Exactly as they appear, copy the lines from the start of the entries below to the line containing "Space group P6₃/mmc.", both ends included.

┌──
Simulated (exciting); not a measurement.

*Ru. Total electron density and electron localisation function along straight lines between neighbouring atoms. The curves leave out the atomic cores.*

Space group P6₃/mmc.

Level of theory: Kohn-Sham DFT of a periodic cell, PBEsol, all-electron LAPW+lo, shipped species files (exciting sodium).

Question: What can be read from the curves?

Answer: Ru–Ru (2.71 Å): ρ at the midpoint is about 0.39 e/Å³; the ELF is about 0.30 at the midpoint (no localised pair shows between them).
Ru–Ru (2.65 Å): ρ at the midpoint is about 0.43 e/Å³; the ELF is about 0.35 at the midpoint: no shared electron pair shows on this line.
└──

▶ **Response area**
Simulated (exciting); not a measurement.

*Ru. Total electron density and electron localisation function along straight lines between neighbouring atoms. The curves leave out the atomic cores.*

Space group P6₃/mmc.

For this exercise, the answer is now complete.